GIVEN RECORDS below:

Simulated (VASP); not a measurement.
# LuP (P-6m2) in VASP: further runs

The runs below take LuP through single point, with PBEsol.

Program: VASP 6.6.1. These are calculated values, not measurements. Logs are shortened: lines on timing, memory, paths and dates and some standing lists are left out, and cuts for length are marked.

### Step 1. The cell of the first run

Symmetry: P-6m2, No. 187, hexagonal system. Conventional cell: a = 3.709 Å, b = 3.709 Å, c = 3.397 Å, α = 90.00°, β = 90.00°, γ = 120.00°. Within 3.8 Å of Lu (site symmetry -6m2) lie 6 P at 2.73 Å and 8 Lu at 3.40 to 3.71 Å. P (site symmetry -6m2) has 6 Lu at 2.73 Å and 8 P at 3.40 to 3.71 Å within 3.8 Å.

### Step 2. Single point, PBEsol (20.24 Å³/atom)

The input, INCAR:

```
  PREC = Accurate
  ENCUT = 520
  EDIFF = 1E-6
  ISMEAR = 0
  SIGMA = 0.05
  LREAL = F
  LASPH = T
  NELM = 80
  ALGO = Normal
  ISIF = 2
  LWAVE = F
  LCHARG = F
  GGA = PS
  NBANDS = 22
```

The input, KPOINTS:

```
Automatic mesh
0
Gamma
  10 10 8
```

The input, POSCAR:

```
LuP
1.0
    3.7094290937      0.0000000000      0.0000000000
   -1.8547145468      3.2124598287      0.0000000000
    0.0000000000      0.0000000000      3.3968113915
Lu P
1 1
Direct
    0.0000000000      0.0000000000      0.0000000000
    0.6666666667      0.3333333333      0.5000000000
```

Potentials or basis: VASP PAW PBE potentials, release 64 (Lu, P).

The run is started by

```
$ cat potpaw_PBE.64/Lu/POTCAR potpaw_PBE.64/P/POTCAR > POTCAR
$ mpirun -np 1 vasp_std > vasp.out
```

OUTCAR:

End of GIVEN RECORDS.

| WORK ORDER |
Only the lines from the beginning of the listing through the line containing "### Step 1. The cell of the first run" are wanted, each restated word for word.

| YOUR RESPONSE |
Simulated (VASP); not a measurement.
# LuP (P-6m2) in VASP: further runs

The runs below take LuP through single point, with PBEsol.

Program: VASP 6.6.1. These are calculated values, not measurements. Logs are shortened: lines on timing, memory, paths and dates and some standing lists are left out, and cuts for length are marked.

### Step 1. The cell of the first run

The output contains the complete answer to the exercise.